● Supplied records:
- Opening Delimiter -

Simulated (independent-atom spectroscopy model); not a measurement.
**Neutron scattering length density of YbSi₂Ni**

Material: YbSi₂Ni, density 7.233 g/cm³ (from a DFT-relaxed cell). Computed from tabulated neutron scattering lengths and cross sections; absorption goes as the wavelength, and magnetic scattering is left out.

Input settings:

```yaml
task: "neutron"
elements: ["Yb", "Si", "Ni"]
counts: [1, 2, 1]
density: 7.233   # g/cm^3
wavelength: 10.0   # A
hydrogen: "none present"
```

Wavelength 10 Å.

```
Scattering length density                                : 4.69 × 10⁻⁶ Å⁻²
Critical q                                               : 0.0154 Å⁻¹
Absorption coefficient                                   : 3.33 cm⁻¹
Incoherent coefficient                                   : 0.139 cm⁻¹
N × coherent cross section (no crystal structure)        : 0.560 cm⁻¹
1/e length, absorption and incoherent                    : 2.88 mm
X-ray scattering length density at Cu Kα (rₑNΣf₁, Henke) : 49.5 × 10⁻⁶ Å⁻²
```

- Closing Delimiter -

● Action item: The listing is to be given again exactly, line for line.

● Answer box:
Simulated (independent-atom spectroscopy model); not a measurement.
**Neutron scattering length density of YbSi₂Ni**

Material: YbSi₂Ni, density 7.233 g/cm³ (from a DFT-relaxed cell). Computed from tabulated neutron scattering lengths and cross sections; absorption goes as the wavelength, and magnetic scattering is left out.

Input settings:

```yaml
task: "neutron"
elements: ["Yb", "Si", "Ni"]
counts: [1, 2, 1]
density: 7.233   # g/cm^3
wavelength: 10.0   # A
hydrogen: "none present"
```

Wavelength 10 Å.

```
Scattering length density                                : 4.69 × 10⁻⁶ Å⁻²
Critical q                                               : 0.0154 Å⁻¹
Absorption coefficient                                   : 3.33 cm⁻¹
Incoherent coefficient                                   : 0.139 cm⁻¹
N × coherent cross section (no crystal structure)        : 0.560 cm⁻¹
1/e length, absorption and incoherent                    : 2.88 mm
X-ray scattering length density at Cu Kα (rₑNΣf₁, Henke) : 49.5 × 10⁻⁶ Å⁻²
```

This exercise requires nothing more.